WORK ORDER:
Retype every entry below without altering anything.

DATA EXTRACTS Start Marker

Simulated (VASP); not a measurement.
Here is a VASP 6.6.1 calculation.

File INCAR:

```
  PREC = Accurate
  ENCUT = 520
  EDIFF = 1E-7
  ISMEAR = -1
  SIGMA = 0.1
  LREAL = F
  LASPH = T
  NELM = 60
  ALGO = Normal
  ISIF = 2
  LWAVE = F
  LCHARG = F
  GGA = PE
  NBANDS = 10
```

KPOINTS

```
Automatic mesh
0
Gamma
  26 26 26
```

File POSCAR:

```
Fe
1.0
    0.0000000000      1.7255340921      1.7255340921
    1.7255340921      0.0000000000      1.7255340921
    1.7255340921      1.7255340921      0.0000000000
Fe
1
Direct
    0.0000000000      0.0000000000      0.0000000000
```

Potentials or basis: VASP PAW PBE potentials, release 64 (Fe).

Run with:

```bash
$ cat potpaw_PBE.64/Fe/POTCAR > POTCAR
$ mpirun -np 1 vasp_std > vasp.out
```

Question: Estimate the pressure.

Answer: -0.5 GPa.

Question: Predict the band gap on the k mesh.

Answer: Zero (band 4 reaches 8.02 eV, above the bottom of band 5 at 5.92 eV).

DATA EXTRACTS End Marker

RESPONSE BOX:
Simulated (VASP); not a measurement.
Here is a VASP 6.6.1 calculation.

File INCAR:

```
  PREC = Accurate
  ENCUT = 520
  EDIFF = 1E-7
  ISMEAR = -1
  SIGMA = 0.1
  LREAL = F
  LASPH = T
  NELM = 60
  ALGO = Normal
  ISIF = 2
  LWAVE = F
  LCHARG = F
  GGA = PE
  NBANDS = 10
```

KPOINTS

```
Automatic mesh
0
Gamma
  26 26 26
```

File POSCAR:

```
Fe
1.0
    0.0000000000      1.7255340921      1.7255340921
    1.7255340921      0.0000000000      1.7255340921
    1.7255340921      1.7255340921      0.0000000000
Fe
1
Direct
    0.0000000000      0.0000000000      0.0000000000
```

Potentials or basis: VASP PAW PBE potentials, release 64 (Fe).

Run with:

```bash
$ cat potpaw_PBE.64/Fe/POTCAR > POTCAR
$ mpirun -np 1 vasp_std > vasp.out
```

Question: Estimate the pressure.

Answer: -0.5 GPa.

Question: Predict the band gap on the k mesh.

Answer: Zero (band 4 reaches 8.02 eV, above the bottom of band 5 at 5.92 eV).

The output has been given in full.